Once the line with "The structure was" is found in the entries below, print it and each following line exactly, stopping after the line with "A cheap run"; print nothing else.

──────────
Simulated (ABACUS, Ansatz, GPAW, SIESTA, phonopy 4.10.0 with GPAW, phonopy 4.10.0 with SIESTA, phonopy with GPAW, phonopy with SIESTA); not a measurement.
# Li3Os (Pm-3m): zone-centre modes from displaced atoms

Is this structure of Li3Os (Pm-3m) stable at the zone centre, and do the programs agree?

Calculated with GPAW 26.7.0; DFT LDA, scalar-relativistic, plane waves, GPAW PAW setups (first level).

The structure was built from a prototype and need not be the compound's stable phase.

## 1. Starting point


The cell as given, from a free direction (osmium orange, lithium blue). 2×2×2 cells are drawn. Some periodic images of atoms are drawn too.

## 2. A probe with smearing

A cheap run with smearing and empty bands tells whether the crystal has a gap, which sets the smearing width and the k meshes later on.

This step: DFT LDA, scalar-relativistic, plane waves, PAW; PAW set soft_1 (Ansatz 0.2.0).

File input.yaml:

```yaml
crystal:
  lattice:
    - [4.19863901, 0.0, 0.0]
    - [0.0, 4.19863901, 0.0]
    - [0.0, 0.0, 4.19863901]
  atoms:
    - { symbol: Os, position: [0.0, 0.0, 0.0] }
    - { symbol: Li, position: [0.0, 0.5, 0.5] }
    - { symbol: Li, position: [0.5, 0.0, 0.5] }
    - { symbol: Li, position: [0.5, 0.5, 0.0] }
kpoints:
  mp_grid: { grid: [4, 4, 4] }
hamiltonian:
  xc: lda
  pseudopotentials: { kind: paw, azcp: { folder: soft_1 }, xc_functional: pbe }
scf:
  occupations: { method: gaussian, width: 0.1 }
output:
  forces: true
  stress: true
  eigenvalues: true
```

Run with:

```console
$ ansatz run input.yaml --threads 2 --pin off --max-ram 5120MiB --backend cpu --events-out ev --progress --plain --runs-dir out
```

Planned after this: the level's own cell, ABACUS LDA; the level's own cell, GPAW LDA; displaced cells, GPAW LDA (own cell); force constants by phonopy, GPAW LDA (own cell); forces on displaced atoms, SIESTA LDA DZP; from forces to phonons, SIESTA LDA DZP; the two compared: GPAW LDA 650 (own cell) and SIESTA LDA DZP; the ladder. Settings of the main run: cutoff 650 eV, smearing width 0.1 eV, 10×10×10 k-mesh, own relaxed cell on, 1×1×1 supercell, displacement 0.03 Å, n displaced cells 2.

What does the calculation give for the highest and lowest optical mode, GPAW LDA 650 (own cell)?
──────────

Expected answer:
The structure was built from a prototype and need not be the compound's stable phase.

## 1. Starting point


The cell as given, from a free direction (osmium orange, lithium blue). 2×2×2 cells are drawn. Some periodic images of atoms are drawn too.

## 2. A probe with smearing

A cheap run with smearing and empty bands tells whether the crystal has a gap, which sets the smearing width and the k meshes later on.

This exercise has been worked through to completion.